▶ **DATASET CONTENT**:
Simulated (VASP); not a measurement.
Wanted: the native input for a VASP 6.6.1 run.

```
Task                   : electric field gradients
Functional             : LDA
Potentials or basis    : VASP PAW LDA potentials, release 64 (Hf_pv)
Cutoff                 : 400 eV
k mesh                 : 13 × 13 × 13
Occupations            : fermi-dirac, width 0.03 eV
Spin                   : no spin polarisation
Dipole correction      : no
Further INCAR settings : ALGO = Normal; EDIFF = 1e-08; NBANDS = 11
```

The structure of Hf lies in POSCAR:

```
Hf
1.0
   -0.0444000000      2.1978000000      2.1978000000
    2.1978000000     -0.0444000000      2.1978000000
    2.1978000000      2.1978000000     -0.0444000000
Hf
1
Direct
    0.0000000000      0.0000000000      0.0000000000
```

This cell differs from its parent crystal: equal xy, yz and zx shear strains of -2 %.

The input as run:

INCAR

▶ **WORK ORDER**: Could each line above be retyped exactly?

▶ **WRITTEN RESPONSE**:
Simulated (VASP); not a measurement.
Wanted: the native input for a VASP 6.6.1 run.

```
Task                   : electric field gradients
Functional             : LDA
Potentials or basis    : VASP PAW LDA potentials, release 64 (Hf_pv)
Cutoff                 : 400 eV
k mesh                 : 13 × 13 × 13
Occupations            : fermi-dirac, width 0.03 eV
Spin                   : no spin polarisation
Dipole correction      : no
Further INCAR settings : ALGO = Normal; EDIFF = 1e-08; NBANDS = 11
```

The structure of Hf lies in POSCAR:

```
Hf
1.0
   -0.0444000000      2.1978000000      2.1978000000
    2.1978000000     -0.0444000000      2.1978000000
    2.1978000000      2.1978000000     -0.0444000000
Hf
1
Direct
    0.0000000000      0.0000000000      0.0000000000
```

This cell differs from its parent crystal: equal xy, yz and zx shear strains of -2 %.

The input as run:

INCAR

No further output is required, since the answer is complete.